— WORK ORDER —
Repeat back the listing below, word for word and in full.

— DATA TO EXAMINE —
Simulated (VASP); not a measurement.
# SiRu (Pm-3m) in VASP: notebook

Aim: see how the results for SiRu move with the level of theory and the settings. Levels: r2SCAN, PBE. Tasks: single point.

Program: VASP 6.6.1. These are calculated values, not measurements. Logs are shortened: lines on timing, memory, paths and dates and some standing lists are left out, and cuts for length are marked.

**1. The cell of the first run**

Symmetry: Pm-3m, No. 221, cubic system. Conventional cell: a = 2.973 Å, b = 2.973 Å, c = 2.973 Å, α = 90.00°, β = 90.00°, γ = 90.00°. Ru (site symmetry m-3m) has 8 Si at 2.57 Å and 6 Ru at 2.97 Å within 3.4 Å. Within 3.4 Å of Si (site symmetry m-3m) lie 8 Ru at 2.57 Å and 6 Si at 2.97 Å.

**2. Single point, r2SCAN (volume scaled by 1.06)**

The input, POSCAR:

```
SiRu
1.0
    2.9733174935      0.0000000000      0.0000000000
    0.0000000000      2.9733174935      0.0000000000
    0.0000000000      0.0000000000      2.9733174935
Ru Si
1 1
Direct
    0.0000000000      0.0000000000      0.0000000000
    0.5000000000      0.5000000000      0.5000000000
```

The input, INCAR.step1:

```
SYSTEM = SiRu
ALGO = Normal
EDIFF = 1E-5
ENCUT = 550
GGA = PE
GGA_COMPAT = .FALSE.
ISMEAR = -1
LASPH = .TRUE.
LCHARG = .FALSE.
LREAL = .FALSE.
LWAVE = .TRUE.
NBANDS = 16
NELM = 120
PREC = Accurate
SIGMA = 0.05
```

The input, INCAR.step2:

— WRITTEN ANSWER —
Simulated (VASP); not a measurement.
# SiRu (Pm-3m) in VASP: notebook

Aim: see how the results for SiRu move with the level of theory and the settings. Levels: r2SCAN, PBE. Tasks: single point.

Program: VASP 6.6.1. These are calculated values, not measurements. Logs are shortened: lines on timing, memory, paths and dates and some standing lists are left out, and cuts for length are marked.

**1. The cell of the first run**

Symmetry: Pm-3m, No. 221, cubic system. Conventional cell: a = 2.973 Å, b = 2.973 Å, c = 2.973 Å, α = 90.00°, β = 90.00°, γ = 90.00°. Ru (site symmetry m-3m) has 8 Si at 2.57 Å and 6 Ru at 2.97 Å within 3.4 Å. Within 3.4 Å of Si (site symmetry m-3m) lie 8 Ru at 2.57 Å and 6 Si at 2.97 Å.

**2. Single point, r2SCAN (volume scaled by 1.06)**

The input, POSCAR:

```
SiRu
1.0
    2.9733174935      0.0000000000      0.0000000000
    0.0000000000      2.9733174935      0.0000000000
    0.0000000000      0.0000000000      2.9733174935
Ru Si
1 1
Direct
    0.0000000000      0.0000000000      0.0000000000
    0.5000000000      0.5000000000      0.5000000000
```

The input, INCAR.step1:

```
SYSTEM = SiRu
ALGO = Normal
EDIFF = 1E-5
ENCUT = 550
GGA = PE
GGA_COMPAT = .FALSE.
ISMEAR = -1
LASPH = .TRUE.
LCHARG = .FALSE.
LREAL = .FALSE.
LWAVE = .TRUE.
NBANDS = 16
NELM = 120
PREC = Accurate
SIGMA = 0.05
```

The input, INCAR.step2:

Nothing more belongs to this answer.